◆ Data records:
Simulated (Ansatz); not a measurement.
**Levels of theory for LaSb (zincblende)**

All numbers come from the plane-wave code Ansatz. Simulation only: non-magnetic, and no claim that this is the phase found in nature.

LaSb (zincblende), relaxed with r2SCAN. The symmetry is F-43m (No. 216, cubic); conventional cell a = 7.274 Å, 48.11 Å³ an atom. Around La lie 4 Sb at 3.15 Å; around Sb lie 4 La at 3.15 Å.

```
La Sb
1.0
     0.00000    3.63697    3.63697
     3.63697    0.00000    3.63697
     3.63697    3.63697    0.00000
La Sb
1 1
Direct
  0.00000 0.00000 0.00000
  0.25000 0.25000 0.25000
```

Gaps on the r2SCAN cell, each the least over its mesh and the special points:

◆ Activity: This task calls for the material above to be duplicated verbatim.

◆ Solution:
Simulated (Ansatz); not a measurement.
**Levels of theory for LaSb (zincblende)**

All numbers come from the plane-wave code Ansatz. Simulation only: non-magnetic, and no claim that this is the phase found in nature.

LaSb (zincblende), relaxed with r2SCAN. The symmetry is F-43m (No. 216, cubic); conventional cell a = 7.274 Å, 48.11 Å³ an atom. Around La lie 4 Sb at 3.15 Å; around Sb lie 4 La at 3.15 Å.

```
La Sb
1.0
     0.00000    3.63697    3.63697
     3.63697    0.00000    3.63697
     3.63697    3.63697    0.00000
La Sb
1 1
Direct
  0.00000 0.00000 0.00000
  0.25000 0.25000 0.25000
```

Gaps on the r2SCAN cell, each the least over its mesh and the special points:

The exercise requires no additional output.